WORK TASK.
When the line with "in the run?**" is reached, include it and stop; before that, copy each line of the listing exactly from the first.

-- ENTRIES PROVIDED follows --
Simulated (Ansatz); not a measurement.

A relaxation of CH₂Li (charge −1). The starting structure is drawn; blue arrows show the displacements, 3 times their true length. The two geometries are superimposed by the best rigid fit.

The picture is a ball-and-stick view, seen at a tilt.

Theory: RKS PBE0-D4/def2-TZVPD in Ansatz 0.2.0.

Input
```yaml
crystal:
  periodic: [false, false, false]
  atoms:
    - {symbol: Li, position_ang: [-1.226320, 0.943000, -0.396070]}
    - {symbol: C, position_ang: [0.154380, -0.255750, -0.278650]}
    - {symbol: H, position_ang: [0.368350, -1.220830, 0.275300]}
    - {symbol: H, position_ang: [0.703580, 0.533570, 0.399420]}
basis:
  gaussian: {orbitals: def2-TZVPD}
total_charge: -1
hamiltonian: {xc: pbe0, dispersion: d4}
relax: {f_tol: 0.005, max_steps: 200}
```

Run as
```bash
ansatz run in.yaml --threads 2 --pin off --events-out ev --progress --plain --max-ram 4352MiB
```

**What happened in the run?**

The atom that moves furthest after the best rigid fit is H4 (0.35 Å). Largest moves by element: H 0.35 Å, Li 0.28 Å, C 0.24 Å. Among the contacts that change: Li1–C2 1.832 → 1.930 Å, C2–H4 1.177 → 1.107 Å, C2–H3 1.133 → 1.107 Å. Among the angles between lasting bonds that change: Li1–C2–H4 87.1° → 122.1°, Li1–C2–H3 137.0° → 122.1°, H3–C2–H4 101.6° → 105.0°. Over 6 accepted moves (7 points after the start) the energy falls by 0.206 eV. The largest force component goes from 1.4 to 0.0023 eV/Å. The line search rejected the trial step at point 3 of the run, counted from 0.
-- ENTRIES PROVIDED concluded --

WRITTEN RESPONSE.
Simulated (Ansatz); not a measurement.

A relaxation of CH₂Li (charge −1). The starting structure is drawn; blue arrows show the displacements, 3 times their true length. The two geometries are superimposed by the best rigid fit.

The picture is a ball-and-stick view, seen at a tilt.

Theory: RKS PBE0-D4/def2-TZVPD in Ansatz 0.2.0.

Input
```yaml
crystal:
  periodic: [false, false, false]
  atoms:
    - {symbol: Li, position_ang: [-1.226320, 0.943000, -0.396070]}
    - {symbol: C, position_ang: [0.154380, -0.255750, -0.278650]}
    - {symbol: H, position_ang: [0.368350, -1.220830, 0.275300]}
    - {symbol: H, position_ang: [0.703580, 0.533570, 0.399420]}
basis:
  gaussian: {orbitals: def2-TZVPD}
total_charge: -1
hamiltonian: {xc: pbe0, dispersion: d4}
relax: {f_tol: 0.005, max_steps: 200}
```

Run as
```bash
ansatz run in.yaml --threads 2 --pin off --events-out ev --progress --plain --max-ram 4352MiB
```

**What happened in the run?**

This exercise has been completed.